_Activity_
Among the lines below, a stretch begins at the one with "0.83 | -3.40 |" and ends at the one with "3.05 | -2.35 |". Repeat that stretch exactly, ends included.

_Dataset records_
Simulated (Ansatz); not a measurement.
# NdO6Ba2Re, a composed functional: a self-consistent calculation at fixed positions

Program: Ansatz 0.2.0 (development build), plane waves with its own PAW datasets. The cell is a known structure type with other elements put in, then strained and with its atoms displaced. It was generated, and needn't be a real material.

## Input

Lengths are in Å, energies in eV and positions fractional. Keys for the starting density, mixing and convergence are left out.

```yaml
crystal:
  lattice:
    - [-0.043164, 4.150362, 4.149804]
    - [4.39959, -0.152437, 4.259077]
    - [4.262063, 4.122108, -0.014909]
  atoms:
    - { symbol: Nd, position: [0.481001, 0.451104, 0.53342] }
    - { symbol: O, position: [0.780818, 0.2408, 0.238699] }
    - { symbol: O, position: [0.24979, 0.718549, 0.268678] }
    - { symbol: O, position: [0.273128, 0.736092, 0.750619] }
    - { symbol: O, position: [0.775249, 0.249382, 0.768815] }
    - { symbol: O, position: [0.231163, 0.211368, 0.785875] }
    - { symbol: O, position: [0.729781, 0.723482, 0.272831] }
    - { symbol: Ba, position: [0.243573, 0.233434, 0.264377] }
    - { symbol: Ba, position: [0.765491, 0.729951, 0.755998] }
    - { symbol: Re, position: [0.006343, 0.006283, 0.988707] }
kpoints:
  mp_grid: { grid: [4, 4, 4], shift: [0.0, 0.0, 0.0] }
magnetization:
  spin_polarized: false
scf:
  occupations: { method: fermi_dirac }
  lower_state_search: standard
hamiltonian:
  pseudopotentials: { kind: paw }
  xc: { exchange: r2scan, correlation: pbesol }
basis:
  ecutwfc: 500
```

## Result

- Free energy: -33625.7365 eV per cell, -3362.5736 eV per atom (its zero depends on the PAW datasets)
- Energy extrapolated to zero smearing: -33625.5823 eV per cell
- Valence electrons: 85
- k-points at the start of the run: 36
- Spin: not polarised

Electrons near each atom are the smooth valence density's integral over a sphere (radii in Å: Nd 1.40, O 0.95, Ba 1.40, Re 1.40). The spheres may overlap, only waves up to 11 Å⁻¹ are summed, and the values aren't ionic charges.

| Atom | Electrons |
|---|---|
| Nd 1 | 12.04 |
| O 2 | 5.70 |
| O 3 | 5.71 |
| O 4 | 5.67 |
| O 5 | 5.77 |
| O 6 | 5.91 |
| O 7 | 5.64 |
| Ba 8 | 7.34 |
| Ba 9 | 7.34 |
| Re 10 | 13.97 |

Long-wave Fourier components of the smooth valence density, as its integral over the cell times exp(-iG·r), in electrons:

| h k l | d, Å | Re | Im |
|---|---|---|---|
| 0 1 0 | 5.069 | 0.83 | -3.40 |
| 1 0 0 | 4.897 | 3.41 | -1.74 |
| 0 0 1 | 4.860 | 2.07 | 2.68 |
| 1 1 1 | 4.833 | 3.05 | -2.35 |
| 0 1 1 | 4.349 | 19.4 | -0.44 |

_Worked solution_
| 0 1 0 | 5.069 | 0.83 | -3.40 |
| 1 0 0 | 4.897 | 3.41 | -1.74 |
| 0 0 1 | 4.860 | 2.07 | 2.68 |
| 1 1 1 | 4.833 | 3.05 | -2.35 |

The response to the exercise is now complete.